• **REQUIREMENT**: The listing below holds a line with "# Si (a cell" and a later line with "### 2 Single point, r2SCAN". Write out those two lines and every line between them, exactly, and nothing else.

• **PROVIDED RECORDS**:
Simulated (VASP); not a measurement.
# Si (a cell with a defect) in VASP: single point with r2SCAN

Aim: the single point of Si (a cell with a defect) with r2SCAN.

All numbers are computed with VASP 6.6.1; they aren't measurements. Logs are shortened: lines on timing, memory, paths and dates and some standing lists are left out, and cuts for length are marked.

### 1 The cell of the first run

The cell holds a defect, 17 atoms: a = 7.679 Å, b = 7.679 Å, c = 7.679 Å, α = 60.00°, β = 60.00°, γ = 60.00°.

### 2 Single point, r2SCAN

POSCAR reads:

• **EXERCISE ANSWER**:
# Si (a cell with a defect) in VASP: single point with r2SCAN

Aim: the single point of Si (a cell with a defect) with r2SCAN.

All numbers are computed with VASP 6.6.1; they aren't measurements. Logs are shortened: lines on timing, memory, paths and dates and some standing lists are left out, and cuts for length are marked.

### 1 The cell of the first run

The cell holds a defect, 17 atoms: a = 7.679 Å, b = 7.679 Å, c = 7.679 Å, α = 60.00°, β = 60.00°, γ = 60.00°.

### 2 Single point, r2SCAN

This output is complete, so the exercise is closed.